ASSIGNMENT: The lines from the start of the records through the one containing "Space group P6_3mc." are to be transcribed exactly, and nothing else.

LISTED RECORDS:
──────

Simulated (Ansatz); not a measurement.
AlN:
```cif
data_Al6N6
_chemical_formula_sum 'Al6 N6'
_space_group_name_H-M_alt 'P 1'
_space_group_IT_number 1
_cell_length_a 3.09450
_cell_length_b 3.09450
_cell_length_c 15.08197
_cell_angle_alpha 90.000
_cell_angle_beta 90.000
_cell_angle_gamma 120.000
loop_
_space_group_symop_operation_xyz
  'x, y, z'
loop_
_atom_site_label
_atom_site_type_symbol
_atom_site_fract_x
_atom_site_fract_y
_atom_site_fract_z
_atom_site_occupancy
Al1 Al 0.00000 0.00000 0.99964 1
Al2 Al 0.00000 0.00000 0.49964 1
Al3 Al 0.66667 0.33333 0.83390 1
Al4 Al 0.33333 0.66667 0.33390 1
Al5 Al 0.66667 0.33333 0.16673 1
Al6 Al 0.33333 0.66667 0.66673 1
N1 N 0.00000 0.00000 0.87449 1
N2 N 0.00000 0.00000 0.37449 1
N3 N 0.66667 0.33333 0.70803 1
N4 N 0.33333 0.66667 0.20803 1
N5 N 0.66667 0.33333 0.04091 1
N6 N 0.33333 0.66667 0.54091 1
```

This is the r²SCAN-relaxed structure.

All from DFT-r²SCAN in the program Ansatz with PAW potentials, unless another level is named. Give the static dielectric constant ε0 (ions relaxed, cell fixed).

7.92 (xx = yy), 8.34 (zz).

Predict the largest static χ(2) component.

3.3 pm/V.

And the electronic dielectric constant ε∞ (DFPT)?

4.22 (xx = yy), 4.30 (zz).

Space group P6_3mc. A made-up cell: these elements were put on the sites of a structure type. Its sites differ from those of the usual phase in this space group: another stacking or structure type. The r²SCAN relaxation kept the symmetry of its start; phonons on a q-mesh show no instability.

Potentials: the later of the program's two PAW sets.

──────

ANSWER SPACE:
Simulated (Ansatz); not a measurement.
AlN:
```cif
data_Al6N6
_chemical_formula_sum 'Al6 N6'
_space_group_name_H-M_alt 'P 1'
_space_group_IT_number 1
_cell_length_a 3.09450
_cell_length_b 3.09450
_cell_length_c 15.08197
_cell_angle_alpha 90.000
_cell_angle_beta 90.000
_cell_angle_gamma 120.000
loop_
_space_group_symop_operation_xyz
  'x, y, z'
loop_
_atom_site_label
_atom_site_type_symbol
_atom_site_fract_x
_atom_site_fract_y
_atom_site_fract_z
_atom_site_occupancy
Al1 Al 0.00000 0.00000 0.99964 1
Al2 Al 0.00000 0.00000 0.49964 1
Al3 Al 0.66667 0.33333 0.83390 1
Al4 Al 0.33333 0.66667 0.33390 1
Al5 Al 0.66667 0.33333 0.16673 1
Al6 Al 0.33333 0.66667 0.66673 1
N1 N 0.00000 0.00000 0.87449 1
N2 N 0.00000 0.00000 0.37449 1
N3 N 0.66667 0.33333 0.70803 1
N4 N 0.33333 0.66667 0.20803 1
N5 N 0.66667 0.33333 0.04091 1
N6 N 0.33333 0.66667 0.54091 1
```

This is the r²SCAN-relaxed structure.

All from DFT-r²SCAN in the program Ansatz with PAW potentials, unless another level is named. Give the static dielectric constant ε0 (ions relaxed, cell fixed).

7.92 (xx = yy), 8.34 (zz).

Predict the largest static χ(2) component.

3.3 pm/V.

And the electronic dielectric constant ε∞ (DFPT)?

4.22 (xx = yy), 4.30 (zz).

Space group P6_3mc. A made-up cell: these elements were put on the sites of a structure type. Its sites differ from those of the usual phase in this space group: another stacking or structure type. The r²SCAN relaxation kept the symmetry of its start; phonons on a q-mesh show no instability.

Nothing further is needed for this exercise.